Available data:
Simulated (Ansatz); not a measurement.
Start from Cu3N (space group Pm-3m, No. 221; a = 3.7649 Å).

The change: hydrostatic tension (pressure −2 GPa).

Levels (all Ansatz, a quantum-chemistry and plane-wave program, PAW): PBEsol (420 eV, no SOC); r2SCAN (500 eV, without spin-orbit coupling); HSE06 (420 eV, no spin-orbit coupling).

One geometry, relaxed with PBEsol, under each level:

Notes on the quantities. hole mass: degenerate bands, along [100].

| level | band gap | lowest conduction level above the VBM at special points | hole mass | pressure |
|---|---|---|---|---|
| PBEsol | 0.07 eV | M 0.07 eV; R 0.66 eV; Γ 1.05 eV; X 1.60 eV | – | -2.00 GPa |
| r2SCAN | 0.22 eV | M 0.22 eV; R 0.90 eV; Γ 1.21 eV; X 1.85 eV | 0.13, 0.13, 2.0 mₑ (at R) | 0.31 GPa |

Assigned task: Your task is to repeat the records exactly. Begin at their first line and stop after the line containing "-2.00 GPa |".

Task solution:
Simulated (Ansatz); not a measurement.
Start from Cu3N (space group Pm-3m, No. 221; a = 3.7649 Å).

The change: hydrostatic tension (pressure −2 GPa).

Levels (all Ansatz, a quantum-chemistry and plane-wave program, PAW): PBEsol (420 eV, no SOC); r2SCAN (500 eV, without spin-orbit coupling); HSE06 (420 eV, no spin-orbit coupling).

One geometry, relaxed with PBEsol, under each level:

Notes on the quantities. hole mass: degenerate bands, along [100].

| level | band gap | lowest conduction level above the VBM at special points | hole mass | pressure |
|---|---|---|---|---|
| PBEsol | 0.07 eV | M 0.07 eV; R 0.66 eV; Γ 1.05 eV; X 1.60 eV | – | -2.00 GPa |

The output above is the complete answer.